__WORK INSTRUCTION__. Give the lines of the material verbatim, from the first line to the line with "82.3 | 10.7 |", including both.

<<<<
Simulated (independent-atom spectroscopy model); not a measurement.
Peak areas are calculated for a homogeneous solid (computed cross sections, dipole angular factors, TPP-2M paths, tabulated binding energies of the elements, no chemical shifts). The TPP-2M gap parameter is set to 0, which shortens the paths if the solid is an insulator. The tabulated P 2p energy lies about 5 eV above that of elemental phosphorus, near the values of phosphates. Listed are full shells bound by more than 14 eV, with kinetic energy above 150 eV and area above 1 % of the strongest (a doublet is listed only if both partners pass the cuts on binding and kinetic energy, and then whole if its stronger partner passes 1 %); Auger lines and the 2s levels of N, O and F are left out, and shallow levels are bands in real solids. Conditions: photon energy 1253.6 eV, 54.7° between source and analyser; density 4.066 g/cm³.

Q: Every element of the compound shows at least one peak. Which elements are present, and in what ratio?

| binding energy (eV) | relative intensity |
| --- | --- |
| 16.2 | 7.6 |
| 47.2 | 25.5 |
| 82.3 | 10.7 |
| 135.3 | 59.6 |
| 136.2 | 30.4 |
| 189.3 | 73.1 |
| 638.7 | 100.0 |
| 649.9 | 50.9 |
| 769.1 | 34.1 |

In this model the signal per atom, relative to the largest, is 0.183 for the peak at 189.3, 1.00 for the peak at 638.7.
>>>>

__TASK OUTPUT__.
Simulated (independent-atom spectroscopy model); not a measurement.
Peak areas are calculated for a homogeneous solid (computed cross sections, dipole angular factors, TPP-2M paths, tabulated binding energies of the elements, no chemical shifts). The TPP-2M gap parameter is set to 0, which shortens the paths if the solid is an insulator. The tabulated P 2p energy lies about 5 eV above that of elemental phosphorus, near the values of phosphates. Listed are full shells bound by more than 14 eV, with kinetic energy above 150 eV and area above 1 % of the strongest (a doublet is listed only if both partners pass the cuts on binding and kinetic energy, and then whole if its stronger partner passes 1 %); Auger lines and the 2s levels of N, O and F are left out, and shallow levels are bands in real solids. Conditions: photon energy 1253.6 eV, 54.7° between source and analyser; density 4.066 g/cm³.

Q: Every element of the compound shows at least one peak. Which elements are present, and in what ratio?

| binding energy (eV) | relative intensity |
| --- | --- |
| 16.2 | 7.6 |
| 47.2 | 25.5 |
| 82.3 | 10.7 |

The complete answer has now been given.